Assigned task: Every line of the material must appear in the answer exactly as it does here.

□ □ □ □

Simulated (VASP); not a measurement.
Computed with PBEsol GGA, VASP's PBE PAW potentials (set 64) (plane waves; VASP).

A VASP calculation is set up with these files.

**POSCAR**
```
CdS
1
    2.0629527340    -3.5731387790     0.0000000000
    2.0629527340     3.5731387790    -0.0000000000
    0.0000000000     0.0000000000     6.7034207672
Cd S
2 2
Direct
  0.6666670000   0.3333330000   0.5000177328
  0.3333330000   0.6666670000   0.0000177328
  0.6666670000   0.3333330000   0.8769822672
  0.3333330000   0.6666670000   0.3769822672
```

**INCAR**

□ □ □ □

Task response:
Simulated (VASP); not a measurement.
Computed with PBEsol GGA, VASP's PBE PAW potentials (set 64) (plane waves; VASP).

A VASP calculation is set up with these files.

**POSCAR**
```
CdS
1
    2.0629527340    -3.5731387790     0.0000000000
    2.0629527340     3.5731387790    -0.0000000000
    0.0000000000     0.0000000000     6.7034207672
Cd S
2 2
Direct
  0.6666670000   0.3333330000   0.5000177328
  0.3333330000   0.6666670000   0.0000177328
  0.6666670000   0.3333330000   0.8769822672
  0.3333330000   0.6666670000   0.3769822672
```

**INCAR**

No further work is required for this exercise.